### Listed records
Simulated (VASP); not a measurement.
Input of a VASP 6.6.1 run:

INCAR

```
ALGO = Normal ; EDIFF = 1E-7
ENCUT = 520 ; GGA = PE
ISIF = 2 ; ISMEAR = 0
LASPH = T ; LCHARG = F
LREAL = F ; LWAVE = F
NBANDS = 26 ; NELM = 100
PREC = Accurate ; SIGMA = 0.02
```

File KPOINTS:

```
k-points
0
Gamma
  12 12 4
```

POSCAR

### Work item
Go through the listing and print each line exactly as it appears.

### Written solution
Simulated (VASP); not a measurement.
Input of a VASP 6.6.1 run:

INCAR

```
ALGO = Normal ; EDIFF = 1E-7
ENCUT = 520 ; GGA = PE
ISIF = 2 ; ISMEAR = 0
LASPH = T ; LCHARG = F
LREAL = F ; LWAVE = F
NBANDS = 26 ; NELM = 100
PREC = Accurate ; SIGMA = 0.02
```

File KPOINTS:

```
k-points
0
Gamma
  12 12 4
```

POSCAR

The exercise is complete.